TASK ITEM
Copy exactly, please, each line of the data below until the line that contains "520 | 500 |" has been copied, beginning at the top.

EXTRACTED INFORMATION
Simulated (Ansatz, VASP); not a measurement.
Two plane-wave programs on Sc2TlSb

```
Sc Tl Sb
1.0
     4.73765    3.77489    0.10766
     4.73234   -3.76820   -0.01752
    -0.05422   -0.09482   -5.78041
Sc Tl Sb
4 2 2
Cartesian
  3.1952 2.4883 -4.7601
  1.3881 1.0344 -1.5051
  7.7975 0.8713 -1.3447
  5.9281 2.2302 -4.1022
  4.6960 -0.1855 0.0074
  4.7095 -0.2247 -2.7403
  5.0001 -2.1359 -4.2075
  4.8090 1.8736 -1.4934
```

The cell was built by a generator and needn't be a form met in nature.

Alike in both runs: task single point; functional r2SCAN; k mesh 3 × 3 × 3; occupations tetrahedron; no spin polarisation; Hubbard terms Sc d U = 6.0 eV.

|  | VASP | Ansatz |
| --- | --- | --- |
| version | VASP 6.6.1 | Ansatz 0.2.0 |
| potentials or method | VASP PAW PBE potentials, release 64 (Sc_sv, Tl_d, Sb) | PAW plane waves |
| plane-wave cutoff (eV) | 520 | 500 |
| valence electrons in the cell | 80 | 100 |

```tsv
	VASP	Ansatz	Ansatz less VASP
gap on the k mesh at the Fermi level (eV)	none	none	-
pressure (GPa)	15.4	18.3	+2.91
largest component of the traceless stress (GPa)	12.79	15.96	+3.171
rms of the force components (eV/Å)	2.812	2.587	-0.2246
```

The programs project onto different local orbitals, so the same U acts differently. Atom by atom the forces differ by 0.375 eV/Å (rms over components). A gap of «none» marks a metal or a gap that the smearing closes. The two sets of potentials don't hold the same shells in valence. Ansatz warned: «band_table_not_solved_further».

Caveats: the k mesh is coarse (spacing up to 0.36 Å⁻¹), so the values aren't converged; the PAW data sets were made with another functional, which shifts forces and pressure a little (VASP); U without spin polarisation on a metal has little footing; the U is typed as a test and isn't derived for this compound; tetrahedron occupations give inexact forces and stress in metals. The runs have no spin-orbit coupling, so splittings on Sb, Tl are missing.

SOLUTION
Simulated (Ansatz, VASP); not a measurement.
Two plane-wave programs on Sc2TlSb

```
Sc Tl Sb
1.0
     4.73765    3.77489    0.10766
     4.73234   -3.76820   -0.01752
    -0.05422   -0.09482   -5.78041
Sc Tl Sb
4 2 2
Cartesian
  3.1952 2.4883 -4.7601
  1.3881 1.0344 -1.5051
  7.7975 0.8713 -1.3447
  5.9281 2.2302 -4.1022
  4.6960 -0.1855 0.0074
  4.7095 -0.2247 -2.7403
  5.0001 -2.1359 -4.2075
  4.8090 1.8736 -1.4934
```

The cell was built by a generator and needn't be a form met in nature.

Alike in both runs: task single point; functional r2SCAN; k mesh 3 × 3 × 3; occupations tetrahedron; no spin polarisation; Hubbard terms Sc d U = 6.0 eV.

|  | VASP | Ansatz |
| --- | --- | --- |
| version | VASP 6.6.1 | Ansatz 0.2.0 |
| potentials or method | VASP PAW PBE potentials, release 64 (Sc_sv, Tl_d, Sb) | PAW plane waves |
| plane-wave cutoff (eV) | 520 | 500 |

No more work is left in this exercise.